» **Work request**: Output every line of the data exactly as it appears.

^^^^^^^^^^^^^^^^

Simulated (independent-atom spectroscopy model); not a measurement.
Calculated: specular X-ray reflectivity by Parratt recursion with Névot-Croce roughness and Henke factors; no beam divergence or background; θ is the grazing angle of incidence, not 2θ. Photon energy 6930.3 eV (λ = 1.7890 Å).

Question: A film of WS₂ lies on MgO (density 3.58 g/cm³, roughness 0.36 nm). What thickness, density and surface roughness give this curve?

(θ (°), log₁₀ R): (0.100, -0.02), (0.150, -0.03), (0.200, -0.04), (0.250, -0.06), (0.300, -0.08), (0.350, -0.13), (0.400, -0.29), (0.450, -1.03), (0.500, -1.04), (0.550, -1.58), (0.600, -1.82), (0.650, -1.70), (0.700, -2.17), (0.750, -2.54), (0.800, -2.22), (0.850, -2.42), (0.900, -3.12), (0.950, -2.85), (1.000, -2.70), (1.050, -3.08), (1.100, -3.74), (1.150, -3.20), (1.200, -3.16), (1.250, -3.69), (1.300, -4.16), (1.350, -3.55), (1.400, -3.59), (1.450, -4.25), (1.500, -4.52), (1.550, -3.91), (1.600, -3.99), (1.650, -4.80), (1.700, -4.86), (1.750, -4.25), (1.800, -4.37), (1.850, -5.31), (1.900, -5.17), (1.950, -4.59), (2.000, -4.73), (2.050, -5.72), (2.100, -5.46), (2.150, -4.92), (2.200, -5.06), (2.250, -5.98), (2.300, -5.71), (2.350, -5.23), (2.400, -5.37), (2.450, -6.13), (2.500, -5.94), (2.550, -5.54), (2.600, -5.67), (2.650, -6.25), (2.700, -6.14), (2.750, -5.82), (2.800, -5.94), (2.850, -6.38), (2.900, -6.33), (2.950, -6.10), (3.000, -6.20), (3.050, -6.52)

^^^^^^^^^^^^^^^^

» **Response area**:
Simulated (independent-atom spectroscopy model); not a measurement.
Calculated: specular X-ray reflectivity by Parratt recursion with Névot-Croce roughness and Henke factors; no beam divergence or background; θ is the grazing angle of incidence, not 2θ. Photon energy 6930.3 eV (λ = 1.7890 Å).

Question: A film of WS₂ lies on MgO (density 3.58 g/cm³, roughness 0.36 nm). What thickness, density and surface roughness give this curve?

(θ (°), log₁₀ R): (0.100, -0.02), (0.150, -0.03), (0.200, -0.04), (0.250, -0.06), (0.300, -0.08), (0.350, -0.13), (0.400, -0.29), (0.450, -1.03), (0.500, -1.04), (0.550, -1.58), (0.600, -1.82), (0.650, -1.70), (0.700, -2.17), (0.750, -2.54), (0.800, -2.22), (0.850, -2.42), (0.900, -3.12), (0.950, -2.85), (1.000, -2.70), (1.050, -3.08), (1.100, -3.74), (1.150, -3.20), (1.200, -3.16), (1.250, -3.69), (1.300, -4.16), (1.350, -3.55), (1.400, -3.59), (1.450, -4.25), (1.500, -4.52), (1.550, -3.91), (1.600, -3.99), (1.650, -4.80), (1.700, -4.86), (1.750, -4.25), (1.800, -4.37), (1.850, -5.31), (1.900, -5.17), (1.950, -4.59), (2.000, -4.73), (2.050, -5.72), (2.100, -5.46), (2.150, -4.92), (2.200, -5.06), (2.250, -5.98), (2.300, -5.71), (2.350, -5.23), (2.400, -5.37), (2.450, -6.13), (2.500, -5.94), (2.550, -5.54), (2.600, -5.67), (2.650, -6.25), (2.700, -6.14), (2.750, -5.82), (2.800, -5.94), (2.850, -6.38), (2.900, -6.33), (2.950, -6.10), (3.000, -6.20), (3.050, -6.52)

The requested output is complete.